>>>

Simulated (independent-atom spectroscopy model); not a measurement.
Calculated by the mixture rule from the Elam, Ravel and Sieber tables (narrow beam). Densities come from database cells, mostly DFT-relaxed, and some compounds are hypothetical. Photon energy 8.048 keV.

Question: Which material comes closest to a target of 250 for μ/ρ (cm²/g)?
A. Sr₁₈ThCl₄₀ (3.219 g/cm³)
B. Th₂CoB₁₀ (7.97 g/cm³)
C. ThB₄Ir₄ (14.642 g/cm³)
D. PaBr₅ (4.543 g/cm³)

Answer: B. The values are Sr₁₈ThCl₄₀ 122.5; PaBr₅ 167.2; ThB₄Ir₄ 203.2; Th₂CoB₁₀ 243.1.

<<<

- **Required action**
Output every record verbatim.

- **Problem solution**
Simulated (independent-atom spectroscopy model); not a measurement.
Calculated by the mixture rule from the Elam, Ravel and Sieber tables (narrow beam). Densities come from database cells, mostly DFT-relaxed, and some compounds are hypothetical. Photon energy 8.048 keV.

Question: Which material comes closest to a target of 250 for μ/ρ (cm²/g)?
A. Sr₁₈ThCl₄₀ (3.219 g/cm³)
B. Th₂CoB₁₀ (7.97 g/cm³)
C. ThB₄Ir₄ (14.642 g/cm³)
D. PaBr₅ (4.543 g/cm³)

Answer: B. The values are Sr₁₈ThCl₄₀ 122.5; PaBr₅ 167.2; ThB₄Ir₄ 203.2; Th₂CoB₁₀ 243.1.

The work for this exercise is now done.